(Provided information begins)

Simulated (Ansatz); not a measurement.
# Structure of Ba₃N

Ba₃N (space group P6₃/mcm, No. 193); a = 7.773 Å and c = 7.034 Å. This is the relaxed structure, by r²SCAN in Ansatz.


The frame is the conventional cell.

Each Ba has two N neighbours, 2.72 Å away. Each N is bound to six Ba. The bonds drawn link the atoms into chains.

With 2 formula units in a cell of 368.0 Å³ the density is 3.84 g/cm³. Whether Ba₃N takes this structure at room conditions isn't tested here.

(Provided information ends)

## [Required action]
The records above should be printed exactly, please, from the first line through the line containing "Each Ba has", with both ends kept and nothing past it.

## [Written answer]
Simulated (Ansatz); not a measurement.
# Structure of Ba₃N

Ba₃N (space group P6₃/mcm, No. 193); a = 7.773 Å and c = 7.034 Å. This is the relaxed structure, by r²SCAN in Ansatz.


The frame is the conventional cell.

Each Ba has two N neighbours, 2.72 Å away. Each N is bound to six Ba. The bonds drawn link the atoms into chains.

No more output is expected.